EXERCISE: What do the lines say, reproduced word for word, from the first of the entries below through the line bearing "# Li2Y2Ag2Pb6, a"?

━━━ RECORDS SHOWN ━━━

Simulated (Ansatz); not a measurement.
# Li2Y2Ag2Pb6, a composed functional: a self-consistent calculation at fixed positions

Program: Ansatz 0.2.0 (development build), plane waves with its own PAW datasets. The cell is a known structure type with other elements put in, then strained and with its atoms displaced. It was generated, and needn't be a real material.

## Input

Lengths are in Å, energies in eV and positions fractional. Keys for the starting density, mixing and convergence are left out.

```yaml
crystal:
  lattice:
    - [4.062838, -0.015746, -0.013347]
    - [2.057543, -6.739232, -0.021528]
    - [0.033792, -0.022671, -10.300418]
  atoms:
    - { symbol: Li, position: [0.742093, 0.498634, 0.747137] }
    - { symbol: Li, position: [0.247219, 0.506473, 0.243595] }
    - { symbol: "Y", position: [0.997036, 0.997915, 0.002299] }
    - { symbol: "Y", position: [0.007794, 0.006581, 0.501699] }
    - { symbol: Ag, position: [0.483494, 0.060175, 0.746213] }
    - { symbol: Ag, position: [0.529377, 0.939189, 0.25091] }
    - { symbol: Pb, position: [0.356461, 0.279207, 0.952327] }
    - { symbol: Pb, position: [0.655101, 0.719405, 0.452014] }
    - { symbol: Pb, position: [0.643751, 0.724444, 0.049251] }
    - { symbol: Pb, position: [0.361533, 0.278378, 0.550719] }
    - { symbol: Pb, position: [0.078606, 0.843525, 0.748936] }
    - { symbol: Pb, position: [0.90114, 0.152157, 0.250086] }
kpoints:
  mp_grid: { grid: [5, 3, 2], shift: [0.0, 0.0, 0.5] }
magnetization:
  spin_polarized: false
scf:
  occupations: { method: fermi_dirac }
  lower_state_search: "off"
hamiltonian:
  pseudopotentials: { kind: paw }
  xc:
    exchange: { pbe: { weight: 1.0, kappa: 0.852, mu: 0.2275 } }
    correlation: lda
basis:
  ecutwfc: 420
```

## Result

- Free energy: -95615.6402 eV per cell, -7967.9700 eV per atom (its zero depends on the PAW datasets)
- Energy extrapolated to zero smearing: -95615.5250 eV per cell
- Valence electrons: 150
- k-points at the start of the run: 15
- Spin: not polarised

━━━

WORKED SOLUTION:
Simulated (Ansatz); not a measurement.
# Li2Y2Ag2Pb6, a composed functional: a self-consistent calculation at fixed positions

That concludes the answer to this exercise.